··· Source data

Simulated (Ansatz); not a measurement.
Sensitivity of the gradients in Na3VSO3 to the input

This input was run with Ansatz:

······

The entries are to be retyped in full, with no alteration.

Simulated (Ansatz); not a measurement.
Sensitivity of the gradients in Na3VSO3 to the input

This input was run with Ansatz:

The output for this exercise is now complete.